- [Work instruction]: Write out again each line of the material below, unchanged, from the first one to the line that holds "Q: Fit the shown".

* * * *

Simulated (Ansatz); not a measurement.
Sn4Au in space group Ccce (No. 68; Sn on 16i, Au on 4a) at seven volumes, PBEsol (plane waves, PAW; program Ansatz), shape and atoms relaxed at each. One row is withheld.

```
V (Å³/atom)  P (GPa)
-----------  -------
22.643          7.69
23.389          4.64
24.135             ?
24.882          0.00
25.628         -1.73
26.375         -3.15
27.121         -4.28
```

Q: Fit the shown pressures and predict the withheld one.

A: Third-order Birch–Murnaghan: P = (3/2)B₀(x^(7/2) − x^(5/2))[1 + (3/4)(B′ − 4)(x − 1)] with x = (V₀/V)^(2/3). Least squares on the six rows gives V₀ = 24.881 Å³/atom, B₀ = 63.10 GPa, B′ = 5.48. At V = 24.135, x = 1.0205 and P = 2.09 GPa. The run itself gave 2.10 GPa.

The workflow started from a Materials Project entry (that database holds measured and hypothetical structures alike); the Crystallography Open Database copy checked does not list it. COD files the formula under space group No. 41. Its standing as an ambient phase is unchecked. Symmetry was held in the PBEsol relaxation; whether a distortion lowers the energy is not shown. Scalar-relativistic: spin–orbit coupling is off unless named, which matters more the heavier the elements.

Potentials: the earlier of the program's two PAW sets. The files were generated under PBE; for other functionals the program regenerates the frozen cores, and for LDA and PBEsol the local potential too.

* * * *

- [Your response]:
Simulated (Ansatz); not a measurement.
Sn4Au in space group Ccce (No. 68; Sn on 16i, Au on 4a) at seven volumes, PBEsol (plane waves, PAW; program Ansatz), shape and atoms relaxed at each. One row is withheld.

```
V (Å³/atom)  P (GPa)
-----------  -------
22.643          7.69
23.389          4.64
24.135             ?
24.882          0.00
25.628         -1.73
26.375         -3.15
27.121         -4.28
```

Q: Fit the shown pressures and predict the withheld one.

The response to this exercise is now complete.